#### Activity
All records are to be retyped faithfully and completely.

#### Entries supplied
★ ★ ★ ★ ★ ★ ★

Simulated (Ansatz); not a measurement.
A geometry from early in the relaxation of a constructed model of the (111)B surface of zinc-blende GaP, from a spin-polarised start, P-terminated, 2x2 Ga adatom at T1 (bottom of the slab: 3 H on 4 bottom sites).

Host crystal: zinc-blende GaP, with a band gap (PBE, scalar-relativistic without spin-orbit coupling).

★ ★ ★ ★ ★ ★ ★

#### Task solution
Simulated (Ansatz); not a measurement.
A geometry from early in the relaxation of a constructed model of the (111)B surface of zinc-blende GaP, from a spin-polarised start, P-terminated, 2x2 Ga adatom at T1 (bottom of the slab: 3 H on 4 bottom sites).

Host crystal: zinc-blende GaP, with a band gap (PBE, scalar-relativistic without spin-orbit coupling).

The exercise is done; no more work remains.